+===+

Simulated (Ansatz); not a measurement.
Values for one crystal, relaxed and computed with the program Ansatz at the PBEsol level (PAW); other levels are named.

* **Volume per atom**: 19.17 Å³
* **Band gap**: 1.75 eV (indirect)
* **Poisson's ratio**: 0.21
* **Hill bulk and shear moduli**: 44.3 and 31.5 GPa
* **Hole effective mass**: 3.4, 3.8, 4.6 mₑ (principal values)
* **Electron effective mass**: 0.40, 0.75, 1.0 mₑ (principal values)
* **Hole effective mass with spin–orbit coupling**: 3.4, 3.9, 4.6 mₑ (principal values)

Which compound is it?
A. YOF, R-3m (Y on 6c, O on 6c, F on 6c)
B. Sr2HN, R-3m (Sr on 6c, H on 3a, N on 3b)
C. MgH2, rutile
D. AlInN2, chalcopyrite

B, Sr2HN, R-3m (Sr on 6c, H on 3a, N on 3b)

+===+

# Action item
Output the listing exactly, from first line to last.

# Exercise result
Simulated (Ansatz); not a measurement.
Values for one crystal, relaxed and computed with the program Ansatz at the PBEsol level (PAW); other levels are named.

* **Volume per atom**: 19.17 Å³
* **Band gap**: 1.75 eV (indirect)
* **Poisson's ratio**: 0.21
* **Hill bulk and shear moduli**: 44.3 and 31.5 GPa
* **Hole effective mass**: 3.4, 3.8, 4.6 mₑ (principal values)
* **Electron effective mass**: 0.40, 0.75, 1.0 mₑ (principal values)
* **Hole effective mass with spin–orbit coupling**: 3.4, 3.9, 4.6 mₑ (principal values)

Which compound is it?
A. YOF, R-3m (Y on 6c, O on 6c, F on 6c)
B. Sr2HN, R-3m (Sr on 6c, H on 3a, N on 3b)
C. MgH2, rutile
D. AlInN2, chalcopyrite

B, Sr2HN, R-3m (Sr on 6c, H on 3a, N on 3b)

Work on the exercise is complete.